• **Brief**: Would you output all the entries below without altering a word?

━━━

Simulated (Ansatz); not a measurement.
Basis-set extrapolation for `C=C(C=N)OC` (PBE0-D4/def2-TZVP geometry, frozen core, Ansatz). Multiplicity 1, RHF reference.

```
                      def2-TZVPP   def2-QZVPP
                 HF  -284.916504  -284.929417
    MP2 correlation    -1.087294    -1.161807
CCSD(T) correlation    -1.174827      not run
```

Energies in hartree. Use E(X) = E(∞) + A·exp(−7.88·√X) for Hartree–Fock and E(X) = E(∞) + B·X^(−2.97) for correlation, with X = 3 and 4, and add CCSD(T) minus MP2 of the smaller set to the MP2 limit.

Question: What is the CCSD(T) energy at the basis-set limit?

━━━

• **Task result**:
Simulated (Ansatz); not a measurement.
Basis-set extrapolation for `C=C(C=N)OC` (PBE0-D4/def2-TZVP geometry, frozen core, Ansatz). Multiplicity 1, RHF reference.

```
                      def2-TZVPP   def2-QZVPP
                 HF  -284.916504  -284.929417
    MP2 correlation    -1.087294    -1.161807
CCSD(T) correlation    -1.174827      not run
```

Energies in hartree. Use E(X) = E(∞) + A·exp(−7.88·√X) for Hartree–Fock and E(X) = E(∞) + B·X^(−2.97) for correlation, with X = 3 and 4, and add CCSD(T) minus MP2 of the smaller set to the MP2 limit.

Question: What is the CCSD(T) energy at the basis-set limit?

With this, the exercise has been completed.